• [STORED DATA]
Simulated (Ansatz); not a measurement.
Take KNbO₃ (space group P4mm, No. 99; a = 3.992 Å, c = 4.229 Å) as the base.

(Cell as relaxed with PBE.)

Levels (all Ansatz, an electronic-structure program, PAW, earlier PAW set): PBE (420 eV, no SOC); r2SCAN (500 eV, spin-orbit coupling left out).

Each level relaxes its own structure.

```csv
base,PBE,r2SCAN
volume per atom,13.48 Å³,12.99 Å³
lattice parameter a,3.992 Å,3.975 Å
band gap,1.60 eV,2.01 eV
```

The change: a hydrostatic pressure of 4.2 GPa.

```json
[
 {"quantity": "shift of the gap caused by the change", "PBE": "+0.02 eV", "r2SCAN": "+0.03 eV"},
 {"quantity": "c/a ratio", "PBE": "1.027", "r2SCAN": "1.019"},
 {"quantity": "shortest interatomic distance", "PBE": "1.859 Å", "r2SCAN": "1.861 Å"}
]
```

• [WORK ITEM]
Please give an exact restatement of only the lines from the beginning of the material above to the line with "Levels (all Ansatz, an", inclusive.

• [RESPONSE]
Simulated (Ansatz); not a measurement.
Take KNbO₃ (space group P4mm, No. 99; a = 3.992 Å, c = 4.229 Å) as the base.

(Cell as relaxed with PBE.)

Levels (all Ansatz, an electronic-structure program, PAW, earlier PAW set): PBE (420 eV, no SOC); r2SCAN (500 eV, spin-orbit coupling left out).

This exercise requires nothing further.